BRIEF →
Write out the records once more, exactly as given.

((

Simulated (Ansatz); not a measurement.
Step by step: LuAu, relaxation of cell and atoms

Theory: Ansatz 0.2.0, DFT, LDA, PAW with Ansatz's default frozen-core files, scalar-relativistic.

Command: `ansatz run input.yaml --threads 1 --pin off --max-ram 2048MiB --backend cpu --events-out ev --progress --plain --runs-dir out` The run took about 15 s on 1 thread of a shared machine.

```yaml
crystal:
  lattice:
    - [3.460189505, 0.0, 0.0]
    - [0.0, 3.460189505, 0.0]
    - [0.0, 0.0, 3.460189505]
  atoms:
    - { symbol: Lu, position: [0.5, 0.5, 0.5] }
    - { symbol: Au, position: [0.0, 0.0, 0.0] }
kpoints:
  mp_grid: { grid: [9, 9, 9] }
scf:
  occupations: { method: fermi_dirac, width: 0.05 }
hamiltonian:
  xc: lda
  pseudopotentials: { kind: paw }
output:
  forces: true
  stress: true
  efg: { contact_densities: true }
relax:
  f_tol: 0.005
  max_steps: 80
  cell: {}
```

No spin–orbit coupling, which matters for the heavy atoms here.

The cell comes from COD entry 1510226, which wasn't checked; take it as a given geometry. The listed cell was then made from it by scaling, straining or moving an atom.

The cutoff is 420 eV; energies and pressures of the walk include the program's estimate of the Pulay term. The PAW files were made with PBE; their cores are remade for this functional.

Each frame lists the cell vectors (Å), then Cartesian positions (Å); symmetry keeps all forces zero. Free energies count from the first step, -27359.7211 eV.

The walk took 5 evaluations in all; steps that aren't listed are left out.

))

EXERCISE OUTPUT →
Simulated (Ansatz); not a measurement.
Step by step: LuAu, relaxation of cell and atoms

Theory: Ansatz 0.2.0, DFT, LDA, PAW with Ansatz's default frozen-core files, scalar-relativistic.

Command: `ansatz run input.yaml --threads 1 --pin off --max-ram 2048MiB --backend cpu --events-out ev --progress --plain --runs-dir out` The run took about 15 s on 1 thread of a shared machine.

```yaml
crystal:
  lattice:
    - [3.460189505, 0.0, 0.0]
    - [0.0, 3.460189505, 0.0]
    - [0.0, 0.0, 3.460189505]
  atoms:
    - { symbol: Lu, position: [0.5, 0.5, 0.5] }
    - { symbol: Au, position: [0.0, 0.0, 0.0] }
kpoints:
  mp_grid: { grid: [9, 9, 9] }
scf:
  occupations: { method: fermi_dirac, width: 0.05 }
hamiltonian:
  xc: lda
  pseudopotentials: { kind: paw }
output:
  forces: true
  stress: true
  efg: { contact_densities: true }
relax:
  f_tol: 0.005
  max_steps: 80
  cell: {}
```

No spin–orbit coupling, which matters for the heavy atoms here.

The cell comes from COD entry 1510226, which wasn't checked; take it as a given geometry. The listed cell was then made from it by scaling, straining or moving an atom.

The cutoff is 420 eV; energies and pressures of the walk include the program's estimate of the Pulay term. The PAW files were made with PBE; their cores are remade for this functional.

Each frame lists the cell vectors (Å), then Cartesian positions (Å); symmetry keeps all forces zero. Free energies count from the first step, -27359.7211 eV.

The walk took 5 evaluations in all; steps that aren't listed are left out.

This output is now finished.